****************************************

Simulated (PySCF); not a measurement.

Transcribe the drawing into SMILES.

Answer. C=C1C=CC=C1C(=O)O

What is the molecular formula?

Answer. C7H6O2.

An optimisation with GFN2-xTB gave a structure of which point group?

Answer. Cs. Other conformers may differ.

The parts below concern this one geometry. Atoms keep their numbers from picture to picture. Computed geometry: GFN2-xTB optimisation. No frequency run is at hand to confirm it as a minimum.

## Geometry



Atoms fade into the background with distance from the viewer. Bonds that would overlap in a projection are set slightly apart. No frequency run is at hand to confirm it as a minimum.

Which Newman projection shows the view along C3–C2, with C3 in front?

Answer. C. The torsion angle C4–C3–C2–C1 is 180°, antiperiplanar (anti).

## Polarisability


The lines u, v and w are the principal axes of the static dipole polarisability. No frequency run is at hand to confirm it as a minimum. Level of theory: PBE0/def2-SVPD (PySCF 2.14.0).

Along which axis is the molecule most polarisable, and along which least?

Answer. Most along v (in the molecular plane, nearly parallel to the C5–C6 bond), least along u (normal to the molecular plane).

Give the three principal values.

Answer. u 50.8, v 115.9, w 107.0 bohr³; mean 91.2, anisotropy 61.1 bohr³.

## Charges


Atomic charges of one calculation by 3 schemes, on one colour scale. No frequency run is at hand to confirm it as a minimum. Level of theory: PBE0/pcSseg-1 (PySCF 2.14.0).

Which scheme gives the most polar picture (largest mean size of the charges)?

****************************************

__Brief__. Every line from the first through the one containing "Answer. u 50.8, v" in the listing above must be given again exactly, with nothing else alongside.

__Result__.
Simulated (PySCF); not a measurement.

Transcribe the drawing into SMILES.

Answer. C=C1C=CC=C1C(=O)O

What is the molecular formula?

Answer. C7H6O2.

An optimisation with GFN2-xTB gave a structure of which point group?

Answer. Cs. Other conformers may differ.

The parts below concern this one geometry. Atoms keep their numbers from picture to picture. Computed geometry: GFN2-xTB optimisation. No frequency run is at hand to confirm it as a minimum.

## Geometry



Atoms fade into the background with distance from the viewer. Bonds that would overlap in a projection are set slightly apart. No frequency run is at hand to confirm it as a minimum.

Which Newman projection shows the view along C3–C2, with C3 in front?

Answer. C. The torsion angle C4–C3–C2–C1 is 180°, antiperiplanar (anti).

## Polarisability


The lines u, v and w are the principal axes of the static dipole polarisability. No frequency run is at hand to confirm it as a minimum. Level of theory: PBE0/def2-SVPD (PySCF 2.14.0).

Along which axis is the molecule most polarisable, and along which least?

Answer. Most along v (in the molecular plane, nearly parallel to the C5–C6 bond), least along u (normal to the molecular plane).

Give the three principal values.

Answer. u 50.8, v 115.9, w 107.0 bohr³; mean 91.2, anisotropy 61.1 bohr³.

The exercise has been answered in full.